* **Listed entries**:
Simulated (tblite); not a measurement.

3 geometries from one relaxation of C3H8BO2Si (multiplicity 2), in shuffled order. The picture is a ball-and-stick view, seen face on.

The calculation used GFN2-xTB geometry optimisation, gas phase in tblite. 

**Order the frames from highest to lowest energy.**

* **Action item**: Your output must be an exact copy of every entry.

* **Expected answer**:
Simulated (tblite); not a measurement.

3 geometries from one relaxation of C3H8BO2Si (multiplicity 2), in shuffled order. The picture is a ball-and-stick view, seen face on.

The calculation used GFN2-xTB geometry optimisation, gas phase in tblite. 

**Order the frames from highest to lowest energy.**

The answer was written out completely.